## Data
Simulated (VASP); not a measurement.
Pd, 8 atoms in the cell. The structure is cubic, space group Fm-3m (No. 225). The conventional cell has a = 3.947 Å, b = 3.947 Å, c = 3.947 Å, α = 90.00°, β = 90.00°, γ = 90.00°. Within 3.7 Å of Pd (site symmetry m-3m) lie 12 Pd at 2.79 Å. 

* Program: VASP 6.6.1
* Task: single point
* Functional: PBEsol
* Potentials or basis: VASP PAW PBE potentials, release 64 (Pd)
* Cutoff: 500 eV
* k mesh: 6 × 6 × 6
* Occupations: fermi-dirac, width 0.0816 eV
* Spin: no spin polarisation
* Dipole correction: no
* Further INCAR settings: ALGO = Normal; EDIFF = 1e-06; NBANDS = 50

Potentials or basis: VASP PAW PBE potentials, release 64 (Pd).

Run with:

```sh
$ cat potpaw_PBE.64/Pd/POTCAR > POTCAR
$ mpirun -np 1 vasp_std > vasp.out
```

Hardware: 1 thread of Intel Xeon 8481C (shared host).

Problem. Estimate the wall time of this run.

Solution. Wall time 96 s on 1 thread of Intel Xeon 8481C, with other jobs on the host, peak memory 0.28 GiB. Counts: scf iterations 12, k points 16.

## Required action
In the listing above, please print only the lines from the first one to the line where "Program: VASP 6.6.1" appears, exactly as written, both of those lines included.

## Written reply
Simulated (VASP); not a measurement.
Pd, 8 atoms in the cell. The structure is cubic, space group Fm-3m (No. 225). The conventional cell has a = 3.947 Å, b = 3.947 Å, c = 3.947 Å, α = 90.00°, β = 90.00°, γ = 90.00°. Within 3.7 Å of Pd (site symmetry m-3m) lie 12 Pd at 2.79 Å. 

* Program: VASP 6.6.1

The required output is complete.